_INFORMATION PROVIDED:_
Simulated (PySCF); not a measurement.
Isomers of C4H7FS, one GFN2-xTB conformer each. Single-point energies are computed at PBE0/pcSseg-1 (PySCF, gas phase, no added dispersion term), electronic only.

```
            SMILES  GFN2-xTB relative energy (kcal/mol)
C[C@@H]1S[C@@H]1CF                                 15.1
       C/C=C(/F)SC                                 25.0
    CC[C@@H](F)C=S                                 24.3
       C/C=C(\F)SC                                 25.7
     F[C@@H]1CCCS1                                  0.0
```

_BRIEF:_ Please repeat each entry. Keep every word the same.

_TASK OUTPUT:_
Simulated (PySCF); not a measurement.
Isomers of C4H7FS, one GFN2-xTB conformer each. Single-point energies are computed at PBE0/pcSseg-1 (PySCF, gas phase, no added dispersion term), electronic only.

```
            SMILES  GFN2-xTB relative energy (kcal/mol)
C[C@@H]1S[C@@H]1CF                                 15.1
       C/C=C(/F)SC                                 25.0
    CC[C@@H](F)C=S                                 24.3
       C/C=C(\F)SC                                 25.7
     F[C@@H]1CCCS1                                  0.0
```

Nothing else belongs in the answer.